___ Raw data

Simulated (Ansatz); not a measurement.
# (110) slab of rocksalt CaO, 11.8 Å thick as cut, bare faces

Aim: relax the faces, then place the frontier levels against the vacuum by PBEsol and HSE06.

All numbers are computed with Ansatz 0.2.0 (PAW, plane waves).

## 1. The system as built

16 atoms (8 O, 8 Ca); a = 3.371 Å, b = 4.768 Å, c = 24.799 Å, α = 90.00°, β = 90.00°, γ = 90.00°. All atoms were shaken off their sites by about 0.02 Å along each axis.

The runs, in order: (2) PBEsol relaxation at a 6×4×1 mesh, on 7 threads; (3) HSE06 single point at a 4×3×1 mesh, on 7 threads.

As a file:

______

Exercise
The material is to be output in full, exactly as it stands.

Task answer
Simulated (Ansatz); not a measurement.
# (110) slab of rocksalt CaO, 11.8 Å thick as cut, bare faces

Aim: relax the faces, then place the frontier levels against the vacuum by PBEsol and HSE06.

All numbers are computed with Ansatz 0.2.0 (PAW, plane waves).

## 1. The system as built

16 atoms (8 O, 8 Ca); a = 3.371 Å, b = 4.768 Å, c = 24.799 Å, α = 90.00°, β = 90.00°, γ = 90.00°. All atoms were shaken off their sites by about 0.02 Å along each axis.

The runs, in order: (2) PBEsol relaxation at a 6×4×1 mesh, on 7 threads; (3) HSE06 single point at a 4×3×1 mesh, on 7 threads.

As a file:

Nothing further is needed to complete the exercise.